(Task item): Please copy the lines below exactly, from the first one through the line showing "Cartesian axes are".

(Information supplied):
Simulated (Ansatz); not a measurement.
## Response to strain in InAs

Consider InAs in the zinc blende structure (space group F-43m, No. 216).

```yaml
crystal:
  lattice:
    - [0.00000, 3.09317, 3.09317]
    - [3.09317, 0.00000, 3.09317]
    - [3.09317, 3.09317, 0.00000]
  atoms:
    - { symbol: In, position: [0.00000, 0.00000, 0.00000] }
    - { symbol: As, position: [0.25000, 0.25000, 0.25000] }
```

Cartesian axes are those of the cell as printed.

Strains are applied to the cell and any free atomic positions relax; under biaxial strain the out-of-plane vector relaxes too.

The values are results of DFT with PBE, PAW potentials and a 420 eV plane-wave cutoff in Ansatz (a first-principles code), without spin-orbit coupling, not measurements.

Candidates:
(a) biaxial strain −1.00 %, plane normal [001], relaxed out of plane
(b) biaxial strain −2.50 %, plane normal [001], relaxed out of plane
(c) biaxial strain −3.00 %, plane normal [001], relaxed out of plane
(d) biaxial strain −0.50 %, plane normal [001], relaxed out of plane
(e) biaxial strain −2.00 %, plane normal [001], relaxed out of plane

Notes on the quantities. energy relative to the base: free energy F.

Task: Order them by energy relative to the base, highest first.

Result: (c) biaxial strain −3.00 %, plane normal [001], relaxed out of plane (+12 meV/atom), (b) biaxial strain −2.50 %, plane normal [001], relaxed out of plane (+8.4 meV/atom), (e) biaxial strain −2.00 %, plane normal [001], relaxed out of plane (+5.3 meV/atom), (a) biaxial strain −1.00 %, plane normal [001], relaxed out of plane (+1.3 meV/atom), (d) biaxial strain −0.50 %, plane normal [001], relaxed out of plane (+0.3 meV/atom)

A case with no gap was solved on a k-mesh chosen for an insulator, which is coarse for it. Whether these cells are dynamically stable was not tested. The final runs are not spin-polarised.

(Written answer):
Simulated (Ansatz); not a measurement.
## Response to strain in InAs

Consider InAs in the zinc blende structure (space group F-43m, No. 216).

```yaml
crystal:
  lattice:
    - [0.00000, 3.09317, 3.09317]
    - [3.09317, 0.00000, 3.09317]
    - [3.09317, 3.09317, 0.00000]
  atoms:
    - { symbol: In, position: [0.00000, 0.00000, 0.00000] }
    - { symbol: As, position: [0.25000, 0.25000, 0.25000] }
```

Cartesian axes are those of the cell as printed.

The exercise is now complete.